(Brief)
Here you must reproduce each line of the data exactly.

═══ Data provided ═══
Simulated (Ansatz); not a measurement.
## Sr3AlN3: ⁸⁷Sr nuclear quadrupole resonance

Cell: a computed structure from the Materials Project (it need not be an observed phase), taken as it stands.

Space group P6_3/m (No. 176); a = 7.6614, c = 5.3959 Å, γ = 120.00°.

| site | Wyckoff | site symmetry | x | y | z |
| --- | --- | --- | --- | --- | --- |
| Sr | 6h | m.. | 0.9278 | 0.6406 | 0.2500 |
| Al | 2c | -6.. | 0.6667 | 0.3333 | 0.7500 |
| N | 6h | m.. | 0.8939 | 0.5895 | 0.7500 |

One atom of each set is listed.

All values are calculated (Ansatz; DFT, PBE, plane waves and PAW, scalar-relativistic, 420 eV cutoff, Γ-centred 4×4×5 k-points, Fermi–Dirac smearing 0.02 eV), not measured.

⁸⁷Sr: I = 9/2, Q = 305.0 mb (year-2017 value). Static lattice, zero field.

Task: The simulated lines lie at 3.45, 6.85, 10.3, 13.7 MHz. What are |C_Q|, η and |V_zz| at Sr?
═══

(Exercise result)
Simulated (Ansatz); not a measurement.
## Sr3AlN3: ⁸⁷Sr nuclear quadrupole resonance

Cell: a computed structure from the Materials Project (it need not be an observed phase), taken as it stands.

Space group P6_3/m (No. 176); a = 7.6614, c = 5.3959 Å, γ = 120.00°.

| site | Wyckoff | site symmetry | x | y | z |
| --- | --- | --- | --- | --- | --- |
| Sr | 6h | m.. | 0.9278 | 0.6406 | 0.2500 |
| Al | 2c | -6.. | 0.6667 | 0.3333 | 0.7500 |
| N | 6h | m.. | 0.8939 | 0.5895 | 0.7500 |

One atom of each set is listed.

All values are calculated (Ansatz; DFT, PBE, plane waves and PAW, scalar-relativistic, 420 eV cutoff, Γ-centred 4×4×5 k-points, Fermi–Dirac smearing 0.02 eV), not measured.

⁸⁷Sr: I = 9/2, Q = 305.0 mb (year-2017 value). Static lattice, zero field.

Task: The simulated lines lie at 3.45, 6.85, 10.3, 13.7 MHz. What are |C_Q|, η and |V_zz| at Sr?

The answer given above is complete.